WORK TASK —
Output the listing below in full, exactly as written.

EXCERPTED DATA —
══════════

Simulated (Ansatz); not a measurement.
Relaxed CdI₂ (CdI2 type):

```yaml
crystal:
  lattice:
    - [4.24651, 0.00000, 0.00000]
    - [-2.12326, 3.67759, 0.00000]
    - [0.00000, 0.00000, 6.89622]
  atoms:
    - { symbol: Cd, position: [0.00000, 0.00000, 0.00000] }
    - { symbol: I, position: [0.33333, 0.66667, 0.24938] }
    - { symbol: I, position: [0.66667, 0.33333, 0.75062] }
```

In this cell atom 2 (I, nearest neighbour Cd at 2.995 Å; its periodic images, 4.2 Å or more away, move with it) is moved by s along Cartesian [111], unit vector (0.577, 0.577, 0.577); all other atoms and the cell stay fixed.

══════════

PROBLEM SOLUTION —
Simulated (Ansatz); not a measurement.
Relaxed CdI₂ (CdI2 type):

```yaml
crystal:
  lattice:
    - [4.24651, 0.00000, 0.00000]
    - [-2.12326, 3.67759, 0.00000]
    - [0.00000, 0.00000, 6.89622]
  atoms:
    - { symbol: Cd, position: [0.00000, 0.00000, 0.00000] }
    - { symbol: I, position: [0.33333, 0.66667, 0.24938] }
    - { symbol: I, position: [0.66667, 0.33333, 0.75062] }
```

In this cell atom 2 (I, nearest neighbour Cd at 2.995 Å; its periodic images, 4.2 Å or more away, move with it) is moved by s along Cartesian [111], unit vector (0.577, 0.577, 0.577); all other atoms and the cell stay fixed.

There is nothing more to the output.